→ MATERIAL SUPPLIED
-------------------------
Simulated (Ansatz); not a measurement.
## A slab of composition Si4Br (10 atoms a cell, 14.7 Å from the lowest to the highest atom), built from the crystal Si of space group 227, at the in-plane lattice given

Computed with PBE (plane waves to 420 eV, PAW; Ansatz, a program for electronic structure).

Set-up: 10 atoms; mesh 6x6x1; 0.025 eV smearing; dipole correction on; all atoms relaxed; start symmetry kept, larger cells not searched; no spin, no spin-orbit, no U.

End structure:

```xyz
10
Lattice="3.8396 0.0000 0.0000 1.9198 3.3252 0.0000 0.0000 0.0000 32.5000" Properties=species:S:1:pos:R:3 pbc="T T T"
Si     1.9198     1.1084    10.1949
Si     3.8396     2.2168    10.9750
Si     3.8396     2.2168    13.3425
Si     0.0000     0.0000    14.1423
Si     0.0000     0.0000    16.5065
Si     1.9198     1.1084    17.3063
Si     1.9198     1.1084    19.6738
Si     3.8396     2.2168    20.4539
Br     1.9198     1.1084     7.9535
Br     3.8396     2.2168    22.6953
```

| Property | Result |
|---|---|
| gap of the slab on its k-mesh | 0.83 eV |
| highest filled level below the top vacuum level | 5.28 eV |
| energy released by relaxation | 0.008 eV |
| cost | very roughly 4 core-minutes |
-------------------------

→ REQUIRED ACTION
Return nothing but the lines from the start of the listing above through the line containing "## A slab of", exactly as given.

→ SOLUTION
Simulated (Ansatz); not a measurement.
## A slab of composition Si4Br (10 atoms a cell, 14.7 Å from the lowest to the highest atom), built from the crystal Si of space group 227, at the in-plane lattice given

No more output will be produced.